GIVEN RECORDS —
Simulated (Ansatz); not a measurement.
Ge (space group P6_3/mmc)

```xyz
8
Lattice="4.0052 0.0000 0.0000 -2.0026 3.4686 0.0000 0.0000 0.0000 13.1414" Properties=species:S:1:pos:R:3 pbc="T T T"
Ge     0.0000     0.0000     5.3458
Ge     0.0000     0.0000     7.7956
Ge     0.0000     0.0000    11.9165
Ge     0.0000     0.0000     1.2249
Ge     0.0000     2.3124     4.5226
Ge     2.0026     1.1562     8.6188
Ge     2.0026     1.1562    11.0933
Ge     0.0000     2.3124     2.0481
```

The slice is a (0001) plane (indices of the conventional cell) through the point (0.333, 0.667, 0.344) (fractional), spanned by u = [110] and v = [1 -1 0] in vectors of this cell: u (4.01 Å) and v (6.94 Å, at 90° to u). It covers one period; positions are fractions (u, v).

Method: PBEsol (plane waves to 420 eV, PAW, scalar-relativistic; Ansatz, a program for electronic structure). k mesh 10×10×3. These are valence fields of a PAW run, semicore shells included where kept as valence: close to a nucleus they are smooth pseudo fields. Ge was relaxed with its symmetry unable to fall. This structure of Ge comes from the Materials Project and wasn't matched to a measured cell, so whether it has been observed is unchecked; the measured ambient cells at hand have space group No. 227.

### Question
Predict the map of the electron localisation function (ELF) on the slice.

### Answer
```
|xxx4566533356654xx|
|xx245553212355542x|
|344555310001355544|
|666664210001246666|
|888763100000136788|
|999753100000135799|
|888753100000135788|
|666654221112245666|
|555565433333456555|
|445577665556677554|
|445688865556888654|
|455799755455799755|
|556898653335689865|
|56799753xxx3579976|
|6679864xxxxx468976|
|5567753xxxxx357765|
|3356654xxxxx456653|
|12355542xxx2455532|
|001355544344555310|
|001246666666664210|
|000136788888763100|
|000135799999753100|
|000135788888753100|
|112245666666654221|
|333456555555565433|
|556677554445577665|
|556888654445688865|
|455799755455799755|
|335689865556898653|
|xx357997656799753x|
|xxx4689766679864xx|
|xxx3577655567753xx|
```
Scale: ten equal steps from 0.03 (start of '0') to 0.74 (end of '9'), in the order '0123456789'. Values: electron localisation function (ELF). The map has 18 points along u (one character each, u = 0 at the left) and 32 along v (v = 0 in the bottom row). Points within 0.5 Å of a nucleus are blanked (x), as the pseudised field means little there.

WORK ITEM — Write the lines again exactly, from the first line of the material above to the line that includes "The slice is", both included. Leave out all the rest.

YOUR RESPONSE —
Simulated (Ansatz); not a measurement.
Ge (space group P6_3/mmc)

```xyz
8
Lattice="4.0052 0.0000 0.0000 -2.0026 3.4686 0.0000 0.0000 0.0000 13.1414" Properties=species:S:1:pos:R:3 pbc="T T T"
Ge     0.0000     0.0000     5.3458
Ge     0.0000     0.0000     7.7956
Ge     0.0000     0.0000    11.9165
Ge     0.0000     0.0000     1.2249
Ge     0.0000     2.3124     4.5226
Ge     2.0026     1.1562     8.6188
Ge     2.0026     1.1562    11.0933
Ge     0.0000     2.3124     2.0481
```

The slice is a (0001) plane (indices of the conventional cell) through the point (0.333, 0.667, 0.344) (fractional), spanned by u = [110] and v = [1 -1 0] in vectors of this cell: u (4.01 Å) and v (6.94 Å, at 90° to u). It covers one period; positions are fractions (u, v).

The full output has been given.